• Extracted information:
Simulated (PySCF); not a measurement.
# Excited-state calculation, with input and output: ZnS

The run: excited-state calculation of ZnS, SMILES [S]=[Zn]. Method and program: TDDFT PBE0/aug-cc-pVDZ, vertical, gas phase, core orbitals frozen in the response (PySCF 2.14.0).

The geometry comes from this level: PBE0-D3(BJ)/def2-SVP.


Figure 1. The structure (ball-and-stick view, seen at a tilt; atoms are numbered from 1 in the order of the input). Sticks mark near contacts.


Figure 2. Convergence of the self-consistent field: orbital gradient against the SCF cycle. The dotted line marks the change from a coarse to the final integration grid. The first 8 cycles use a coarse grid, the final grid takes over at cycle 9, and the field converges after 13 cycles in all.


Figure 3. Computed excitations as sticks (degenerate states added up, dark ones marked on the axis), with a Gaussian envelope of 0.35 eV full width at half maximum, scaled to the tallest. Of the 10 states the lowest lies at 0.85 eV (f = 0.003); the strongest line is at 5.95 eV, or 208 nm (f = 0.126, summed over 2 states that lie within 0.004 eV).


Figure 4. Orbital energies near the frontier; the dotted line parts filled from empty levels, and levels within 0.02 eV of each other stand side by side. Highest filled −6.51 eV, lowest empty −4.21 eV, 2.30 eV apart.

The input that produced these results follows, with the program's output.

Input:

• Work item:
Could you please copy the lines of the listing above exactly, from its first line through the line bearing "Figure 2. Convergence", and nothing more?

• Written reply:
Simulated (PySCF); not a measurement.
# Excited-state calculation, with input and output: ZnS

The run: excited-state calculation of ZnS, SMILES [S]=[Zn]. Method and program: TDDFT PBE0/aug-cc-pVDZ, vertical, gas phase, core orbitals frozen in the response (PySCF 2.14.0).

The geometry comes from this level: PBE0-D3(BJ)/def2-SVP.


Figure 1. The structure (ball-and-stick view, seen at a tilt; atoms are numbered from 1 in the order of the input). Sticks mark near contacts.


Figure 2. Convergence of the self-consistent field: orbital gradient against the SCF cycle. The dotted line marks the change from a coarse to the final integration grid. The first 8 cycles use a coarse grid, the final grid takes over at cycle 9, and the field converges after 13 cycles in all.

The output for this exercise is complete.